######

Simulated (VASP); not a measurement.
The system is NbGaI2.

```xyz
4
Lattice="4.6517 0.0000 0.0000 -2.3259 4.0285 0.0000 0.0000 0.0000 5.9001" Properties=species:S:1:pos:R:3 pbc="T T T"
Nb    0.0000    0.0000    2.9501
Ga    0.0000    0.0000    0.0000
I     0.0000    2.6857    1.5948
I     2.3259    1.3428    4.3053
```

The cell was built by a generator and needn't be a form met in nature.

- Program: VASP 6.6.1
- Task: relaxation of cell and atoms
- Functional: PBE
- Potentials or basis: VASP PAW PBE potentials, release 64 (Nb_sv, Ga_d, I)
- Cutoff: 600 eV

######

# EXERCISE
In your reply, restate every entry exactly.

# WRITTEN REPLY
Simulated (VASP); not a measurement.
The system is NbGaI2.

```xyz
4
Lattice="4.6517 0.0000 0.0000 -2.3259 4.0285 0.0000 0.0000 0.0000 5.9001" Properties=species:S:1:pos:R:3 pbc="T T T"
Nb    0.0000    0.0000    2.9501
Ga    0.0000    0.0000    0.0000
I     0.0000    2.6857    1.5948
I     2.3259    1.3428    4.3053
```

The cell was built by a generator and needn't be a form met in nature.

- Program: VASP 6.6.1
- Task: relaxation of cell and atoms
- Functional: PBE
- Potentials or basis: VASP PAW PBE potentials, release 64 (Nb_sv, Ga_d, I)
- Cutoff: 600 eV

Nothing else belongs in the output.